*WORK ITEM*: In the entries below, find the line with "(Breithauptite): molecular dynamics**" and the line with "## (1) Set-up". Reproduce those two lines and every line between them exactly, and nothing more.

┄┄┄┄┄┄

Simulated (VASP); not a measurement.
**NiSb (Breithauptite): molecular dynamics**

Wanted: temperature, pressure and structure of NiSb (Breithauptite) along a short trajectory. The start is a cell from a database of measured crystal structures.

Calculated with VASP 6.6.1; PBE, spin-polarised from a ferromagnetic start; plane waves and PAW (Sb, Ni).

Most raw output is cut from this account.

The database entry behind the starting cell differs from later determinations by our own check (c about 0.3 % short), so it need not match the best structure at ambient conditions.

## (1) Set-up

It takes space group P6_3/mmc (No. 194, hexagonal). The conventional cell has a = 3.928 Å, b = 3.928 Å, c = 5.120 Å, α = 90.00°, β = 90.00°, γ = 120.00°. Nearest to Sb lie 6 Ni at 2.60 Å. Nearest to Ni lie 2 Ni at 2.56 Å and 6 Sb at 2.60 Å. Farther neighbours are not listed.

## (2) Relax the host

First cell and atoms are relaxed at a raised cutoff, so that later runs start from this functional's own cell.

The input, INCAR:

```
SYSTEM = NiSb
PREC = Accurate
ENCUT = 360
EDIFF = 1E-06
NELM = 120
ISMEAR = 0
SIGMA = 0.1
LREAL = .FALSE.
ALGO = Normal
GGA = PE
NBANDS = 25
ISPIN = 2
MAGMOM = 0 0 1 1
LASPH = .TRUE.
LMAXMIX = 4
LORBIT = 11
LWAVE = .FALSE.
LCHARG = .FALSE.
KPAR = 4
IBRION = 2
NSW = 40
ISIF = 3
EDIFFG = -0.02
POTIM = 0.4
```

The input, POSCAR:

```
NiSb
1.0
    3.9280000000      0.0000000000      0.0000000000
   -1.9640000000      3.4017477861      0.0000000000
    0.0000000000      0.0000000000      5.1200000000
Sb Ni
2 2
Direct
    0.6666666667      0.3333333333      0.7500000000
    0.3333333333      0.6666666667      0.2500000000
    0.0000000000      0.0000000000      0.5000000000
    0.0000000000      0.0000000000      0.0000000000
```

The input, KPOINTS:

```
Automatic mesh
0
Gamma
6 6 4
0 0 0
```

┄┄┄┄┄┄

*RESULT*:
**NiSb (Breithauptite): molecular dynamics**

Wanted: temperature, pressure and structure of NiSb (Breithauptite) along a short trajectory. The start is a cell from a database of measured crystal structures.

Calculated with VASP 6.6.1; PBE, spin-polarised from a ferromagnetic start; plane waves and PAW (Sb, Ni).

Most raw output is cut from this account.

The database entry behind the starting cell differs from later determinations by our own check (c about 0.3 % short), so it need not match the best structure at ambient conditions.

## (1) Set-up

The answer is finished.